ASSIGNMENT →
The reply should give back every entry exactly as written.

SOURCE DATA →
+++

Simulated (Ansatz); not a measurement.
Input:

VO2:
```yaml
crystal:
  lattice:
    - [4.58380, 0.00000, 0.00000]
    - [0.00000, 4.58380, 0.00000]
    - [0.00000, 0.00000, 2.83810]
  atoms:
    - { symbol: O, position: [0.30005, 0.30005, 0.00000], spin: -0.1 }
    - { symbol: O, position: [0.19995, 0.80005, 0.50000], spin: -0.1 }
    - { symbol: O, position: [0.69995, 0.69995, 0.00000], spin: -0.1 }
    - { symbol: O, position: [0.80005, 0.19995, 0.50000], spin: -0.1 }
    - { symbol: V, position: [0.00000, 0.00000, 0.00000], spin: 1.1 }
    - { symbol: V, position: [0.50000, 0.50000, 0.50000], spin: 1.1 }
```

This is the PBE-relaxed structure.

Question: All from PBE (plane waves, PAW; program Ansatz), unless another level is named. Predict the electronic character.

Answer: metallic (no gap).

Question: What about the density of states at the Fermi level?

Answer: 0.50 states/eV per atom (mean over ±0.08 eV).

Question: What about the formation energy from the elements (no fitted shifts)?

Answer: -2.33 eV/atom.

+++

WRITTEN SOLUTION →
Simulated (Ansatz); not a measurement.
Input:

VO2:
```yaml
crystal:
  lattice:
    - [4.58380, 0.00000, 0.00000]
    - [0.00000, 4.58380, 0.00000]
    - [0.00000, 0.00000, 2.83810]
  atoms:
    - { symbol: O, position: [0.30005, 0.30005, 0.00000], spin: -0.1 }
    - { symbol: O, position: [0.19995, 0.80005, 0.50000], spin: -0.1 }
    - { symbol: O, position: [0.69995, 0.69995, 0.00000], spin: -0.1 }
    - { symbol: O, position: [0.80005, 0.19995, 0.50000], spin: -0.1 }
    - { symbol: V, position: [0.00000, 0.00000, 0.00000], spin: 1.1 }
    - { symbol: V, position: [0.50000, 0.50000, 0.50000], spin: 1.1 }
```

This is the PBE-relaxed structure.

Question: All from PBE (plane waves, PAW; program Ansatz), unless another level is named. Predict the electronic character.

Answer: metallic (no gap).

Question: What about the density of states at the Fermi level?

Answer: 0.50 states/eV per atom (mean over ±0.08 eV).

Question: What about the formation energy from the elements (no fitted shifts)?

Answer: -2.33 eV/atom.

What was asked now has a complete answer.